== Segment start ==

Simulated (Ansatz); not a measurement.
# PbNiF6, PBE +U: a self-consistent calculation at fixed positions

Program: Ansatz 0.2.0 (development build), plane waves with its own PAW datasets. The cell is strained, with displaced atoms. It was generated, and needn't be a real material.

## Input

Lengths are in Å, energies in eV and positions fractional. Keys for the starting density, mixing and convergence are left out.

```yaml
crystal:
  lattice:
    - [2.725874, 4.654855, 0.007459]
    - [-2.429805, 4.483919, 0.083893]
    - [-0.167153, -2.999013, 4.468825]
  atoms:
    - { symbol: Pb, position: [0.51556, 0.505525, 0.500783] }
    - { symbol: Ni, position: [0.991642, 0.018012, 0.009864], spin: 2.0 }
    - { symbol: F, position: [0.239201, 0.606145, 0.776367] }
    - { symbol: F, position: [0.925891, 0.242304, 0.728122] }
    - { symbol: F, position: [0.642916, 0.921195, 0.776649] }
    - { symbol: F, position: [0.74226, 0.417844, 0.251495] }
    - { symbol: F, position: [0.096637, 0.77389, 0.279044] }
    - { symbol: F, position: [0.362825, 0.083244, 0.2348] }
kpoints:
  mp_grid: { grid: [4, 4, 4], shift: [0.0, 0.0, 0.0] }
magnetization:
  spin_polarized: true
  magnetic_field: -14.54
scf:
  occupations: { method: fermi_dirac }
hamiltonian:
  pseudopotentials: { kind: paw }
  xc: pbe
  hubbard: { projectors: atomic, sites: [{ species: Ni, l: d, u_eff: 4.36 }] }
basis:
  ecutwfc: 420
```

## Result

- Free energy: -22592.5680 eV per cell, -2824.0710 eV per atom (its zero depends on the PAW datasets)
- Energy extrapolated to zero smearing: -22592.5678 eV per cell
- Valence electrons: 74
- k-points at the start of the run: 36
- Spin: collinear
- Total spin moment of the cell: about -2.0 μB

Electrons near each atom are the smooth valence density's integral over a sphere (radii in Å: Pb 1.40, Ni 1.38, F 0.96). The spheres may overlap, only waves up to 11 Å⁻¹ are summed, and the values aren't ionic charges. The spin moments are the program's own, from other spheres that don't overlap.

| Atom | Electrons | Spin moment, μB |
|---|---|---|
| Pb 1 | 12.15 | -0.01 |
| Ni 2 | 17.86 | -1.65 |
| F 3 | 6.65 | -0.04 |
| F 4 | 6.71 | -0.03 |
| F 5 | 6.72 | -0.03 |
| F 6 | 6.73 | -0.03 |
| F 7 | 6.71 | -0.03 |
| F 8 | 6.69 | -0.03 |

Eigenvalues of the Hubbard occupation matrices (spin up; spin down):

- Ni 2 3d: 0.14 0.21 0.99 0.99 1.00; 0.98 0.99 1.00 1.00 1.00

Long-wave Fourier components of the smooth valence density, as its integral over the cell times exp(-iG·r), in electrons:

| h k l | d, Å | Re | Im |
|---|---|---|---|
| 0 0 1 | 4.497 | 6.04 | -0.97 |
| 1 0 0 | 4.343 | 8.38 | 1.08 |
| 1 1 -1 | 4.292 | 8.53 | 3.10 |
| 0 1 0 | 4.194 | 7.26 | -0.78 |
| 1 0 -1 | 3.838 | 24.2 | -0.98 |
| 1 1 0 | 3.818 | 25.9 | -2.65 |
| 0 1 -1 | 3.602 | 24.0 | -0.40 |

== Segment end ==

■ Brief: Each line of the records above, from the first through the one containing "- Total spin", is to be retyped exactly; no other line belongs.

■ Response box:
Simulated (Ansatz); not a measurement.
# PbNiF6, PBE +U: a self-consistent calculation at fixed positions

Program: Ansatz 0.2.0 (development build), plane waves with its own PAW datasets. The cell is strained, with displaced atoms. It was generated, and needn't be a real material.

## Input

Lengths are in Å, energies in eV and positions fractional. Keys for the starting density, mixing and convergence are left out.

```yaml
crystal:
  lattice:
    - [2.725874, 4.654855, 0.007459]
    - [-2.429805, 4.483919, 0.083893]
    - [-0.167153, -2.999013, 4.468825]
  atoms:
    - { symbol: Pb, position: [0.51556, 0.505525, 0.500783] }
    - { symbol: Ni, position: [0.991642, 0.018012, 0.009864], spin: 2.0 }
    - { symbol: F, position: [0.239201, 0.606145, 0.776367] }
    - { symbol: F, position: [0.925891, 0.242304, 0.728122] }
    - { symbol: F, position: [0.642916, 0.921195, 0.776649] }
    - { symbol: F, position: [0.74226, 0.417844, 0.251495] }
    - { symbol: F, position: [0.096637, 0.77389, 0.279044] }
    - { symbol: F, position: [0.362825, 0.083244, 0.2348] }
kpoints:
  mp_grid: { grid: [4, 4, 4], shift: [0.0, 0.0, 0.0] }
magnetization:
  spin_polarized: true
  magnetic_field: -14.54
scf:
  occupations: { method: fermi_dirac }
hamiltonian:
  pseudopotentials: { kind: paw }
  xc: pbe
  hubbard: { projectors: atomic, sites: [{ species: Ni, l: d, u_eff: 4.36 }] }
basis:
  ecutwfc: 420
```

## Result

- Free energy: -22592.5680 eV per cell, -2824.0710 eV per atom (its zero depends on the PAW datasets)
- Energy extrapolated to zero smearing: -22592.5678 eV per cell
- Valence electrons: 74
- k-points at the start of the run: 36
- Spin: collinear
- Total spin moment of the cell: about -2.0 μB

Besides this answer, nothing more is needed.